The lines from the start of the records below through the line containing "Estimate Ansatz's values." are to be copied exactly, both ends included, with nothing added.

▼

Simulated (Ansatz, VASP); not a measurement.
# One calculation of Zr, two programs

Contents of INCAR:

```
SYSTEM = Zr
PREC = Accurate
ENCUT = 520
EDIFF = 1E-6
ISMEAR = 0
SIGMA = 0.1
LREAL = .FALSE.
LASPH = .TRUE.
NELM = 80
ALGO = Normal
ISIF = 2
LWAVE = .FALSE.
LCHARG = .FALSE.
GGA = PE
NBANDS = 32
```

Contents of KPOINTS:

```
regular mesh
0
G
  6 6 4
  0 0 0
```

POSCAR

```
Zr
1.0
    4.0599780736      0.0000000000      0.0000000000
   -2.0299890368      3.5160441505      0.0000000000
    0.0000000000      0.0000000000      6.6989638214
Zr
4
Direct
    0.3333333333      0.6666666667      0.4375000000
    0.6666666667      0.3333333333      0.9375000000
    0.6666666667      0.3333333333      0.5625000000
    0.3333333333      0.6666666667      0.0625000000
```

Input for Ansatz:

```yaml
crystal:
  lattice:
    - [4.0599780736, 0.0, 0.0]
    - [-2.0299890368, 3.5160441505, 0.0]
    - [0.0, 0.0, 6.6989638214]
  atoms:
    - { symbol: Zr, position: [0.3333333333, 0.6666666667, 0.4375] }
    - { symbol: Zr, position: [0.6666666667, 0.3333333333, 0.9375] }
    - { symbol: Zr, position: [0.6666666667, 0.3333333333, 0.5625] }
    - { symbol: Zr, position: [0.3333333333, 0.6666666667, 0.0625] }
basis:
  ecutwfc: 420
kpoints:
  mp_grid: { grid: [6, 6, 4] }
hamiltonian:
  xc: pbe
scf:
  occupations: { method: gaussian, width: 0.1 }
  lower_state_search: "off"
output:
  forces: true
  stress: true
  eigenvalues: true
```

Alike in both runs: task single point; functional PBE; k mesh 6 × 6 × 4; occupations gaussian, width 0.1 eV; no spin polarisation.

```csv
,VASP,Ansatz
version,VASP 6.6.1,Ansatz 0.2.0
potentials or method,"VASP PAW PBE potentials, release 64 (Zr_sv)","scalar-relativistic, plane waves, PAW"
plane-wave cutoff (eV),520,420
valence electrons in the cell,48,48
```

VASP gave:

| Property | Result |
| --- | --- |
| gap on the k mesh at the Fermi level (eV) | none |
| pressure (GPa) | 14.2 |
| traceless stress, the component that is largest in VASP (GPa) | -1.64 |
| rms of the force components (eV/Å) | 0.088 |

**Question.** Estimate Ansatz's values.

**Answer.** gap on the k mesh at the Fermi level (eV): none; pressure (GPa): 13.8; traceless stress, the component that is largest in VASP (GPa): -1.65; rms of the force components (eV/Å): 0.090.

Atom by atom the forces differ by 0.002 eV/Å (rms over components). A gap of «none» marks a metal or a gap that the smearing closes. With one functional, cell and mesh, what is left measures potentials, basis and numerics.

▲

(Your solution)
Simulated (Ansatz, VASP); not a measurement.
# One calculation of Zr, two programs

Contents of INCAR:

```
SYSTEM = Zr
PREC = Accurate
ENCUT = 520
EDIFF = 1E-6
ISMEAR = 0
SIGMA = 0.1
LREAL = .FALSE.
LASPH = .TRUE.
NELM = 80
ALGO = Normal
ISIF = 2
LWAVE = .FALSE.
LCHARG = .FALSE.
GGA = PE
NBANDS = 32
```

Contents of KPOINTS:

```
regular mesh
0
G
  6 6 4
  0 0 0
```

POSCAR

```
Zr
1.0
    4.0599780736      0.0000000000      0.0000000000
   -2.0299890368      3.5160441505      0.0000000000
    0.0000000000      0.0000000000      6.6989638214
Zr
4
Direct
    0.3333333333      0.6666666667      0.4375000000
    0.6666666667      0.3333333333      0.9375000000
    0.6666666667      0.3333333333      0.5625000000
    0.3333333333      0.6666666667      0.0625000000
```

Input for Ansatz:

```yaml
crystal:
  lattice:
    - [4.0599780736, 0.0, 0.0]
    - [-2.0299890368, 3.5160441505, 0.0]
    - [0.0, 0.0, 6.6989638214]
  atoms:
    - { symbol: Zr, position: [0.3333333333, 0.6666666667, 0.4375] }
    - { symbol: Zr, position: [0.6666666667, 0.3333333333, 0.9375] }
    - { symbol: Zr, position: [0.6666666667, 0.3333333333, 0.5625] }
    - { symbol: Zr, position: [0.3333333333, 0.6666666667, 0.0625] }
basis:
  ecutwfc: 420
kpoints:
  mp_grid: { grid: [6, 6, 4] }
hamiltonian:
  xc: pbe
scf:
  occupations: { method: gaussian, width: 0.1 }
  lower_state_search: "off"
output:
  forces: true
  stress: true
  eigenvalues: true
```

Alike in both runs: task single point; functional PBE; k mesh 6 × 6 × 4; occupations gaussian, width 0.1 eV; no spin polarisation.

```csv
,VASP,Ansatz
version,VASP 6.6.1,Ansatz 0.2.0
potentials or method,"VASP PAW PBE potentials, release 64 (Zr_sv)","scalar-relativistic, plane waves, PAW"
plane-wave cutoff (eV),520,420
valence electrons in the cell,48,48
```

VASP gave:

| Property | Result |
| --- | --- |
| gap on the k mesh at the Fermi level (eV) | none |
| pressure (GPa) | 14.2 |
| traceless stress, the component that is largest in VASP (GPa) | -1.64 |
| rms of the force components (eV/Å) | 0.088 |

**Question.** Estimate Ansatz's values.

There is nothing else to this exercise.